From the top of the entries below through the line containing "Aim: the single", return every line exactly as written, please, and stop there.

******************************
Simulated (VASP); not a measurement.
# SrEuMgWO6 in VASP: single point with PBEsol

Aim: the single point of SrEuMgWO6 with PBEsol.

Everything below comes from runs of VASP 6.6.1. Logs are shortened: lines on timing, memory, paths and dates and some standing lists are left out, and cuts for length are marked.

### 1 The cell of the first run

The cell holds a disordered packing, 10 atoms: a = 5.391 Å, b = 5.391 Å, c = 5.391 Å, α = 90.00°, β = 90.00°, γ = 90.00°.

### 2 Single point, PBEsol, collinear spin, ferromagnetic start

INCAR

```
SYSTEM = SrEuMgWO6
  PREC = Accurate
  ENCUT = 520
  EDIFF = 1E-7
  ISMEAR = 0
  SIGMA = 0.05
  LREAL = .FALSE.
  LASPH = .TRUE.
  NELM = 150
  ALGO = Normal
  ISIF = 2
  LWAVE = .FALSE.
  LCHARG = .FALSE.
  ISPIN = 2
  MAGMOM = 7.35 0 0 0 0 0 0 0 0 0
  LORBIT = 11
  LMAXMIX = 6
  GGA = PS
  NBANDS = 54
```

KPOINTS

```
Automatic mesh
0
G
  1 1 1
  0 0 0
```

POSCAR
******************************

■ Reply:
Simulated (VASP); not a measurement.
# SrEuMgWO6 in VASP: single point with PBEsol

Aim: the single point of SrEuMgWO6 with PBEsol.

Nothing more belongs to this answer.